────────
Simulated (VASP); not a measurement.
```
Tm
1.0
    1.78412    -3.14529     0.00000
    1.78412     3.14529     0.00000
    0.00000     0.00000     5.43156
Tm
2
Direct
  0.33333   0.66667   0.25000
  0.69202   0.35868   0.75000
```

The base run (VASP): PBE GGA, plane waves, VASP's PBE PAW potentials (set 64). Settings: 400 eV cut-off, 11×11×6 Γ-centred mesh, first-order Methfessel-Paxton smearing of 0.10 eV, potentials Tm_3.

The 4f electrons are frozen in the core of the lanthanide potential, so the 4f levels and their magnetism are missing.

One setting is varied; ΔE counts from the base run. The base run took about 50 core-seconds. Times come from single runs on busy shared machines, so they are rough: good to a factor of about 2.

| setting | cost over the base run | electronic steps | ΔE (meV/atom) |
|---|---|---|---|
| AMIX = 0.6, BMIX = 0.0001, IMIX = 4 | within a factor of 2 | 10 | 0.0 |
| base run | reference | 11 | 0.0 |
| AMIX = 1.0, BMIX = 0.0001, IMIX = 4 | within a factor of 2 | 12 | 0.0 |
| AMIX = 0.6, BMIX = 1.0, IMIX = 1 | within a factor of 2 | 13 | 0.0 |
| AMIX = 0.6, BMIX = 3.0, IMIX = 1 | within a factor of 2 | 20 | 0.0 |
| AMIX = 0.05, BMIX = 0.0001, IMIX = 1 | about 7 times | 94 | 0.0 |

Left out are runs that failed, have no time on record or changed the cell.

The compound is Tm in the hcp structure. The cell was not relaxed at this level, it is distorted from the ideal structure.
────────

Requirement —
From the listing above, repeat exactly the lines starting at the line that includes "2 | 20 | 0.0 |" and ending at the line that includes "Left out are", with nothing outside that span.

Solution —
| AMIX = 0.6, BMIX = 3.0, IMIX = 1 | within a factor of 2 | 20 | 0.0 |
| AMIX = 0.05, BMIX = 0.0001, IMIX = 1 | about 7 times | 94 | 0.0 |

Left out are runs that failed, have no time on record or changed the cell.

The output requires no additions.